Assignment
Every entry below must appear again, exactly as written.

Provided information
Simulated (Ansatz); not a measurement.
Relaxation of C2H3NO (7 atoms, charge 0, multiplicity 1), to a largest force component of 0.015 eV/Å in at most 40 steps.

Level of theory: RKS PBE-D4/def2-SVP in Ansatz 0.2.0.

Result
Simulated (Ansatz); not a measurement.
Relaxation of C2H3NO (7 atoms, charge 0, multiplicity 1), to a largest force component of 0.015 eV/Å in at most 40 steps.

Level of theory: RKS PBE-D4/def2-SVP in Ansatz 0.2.0.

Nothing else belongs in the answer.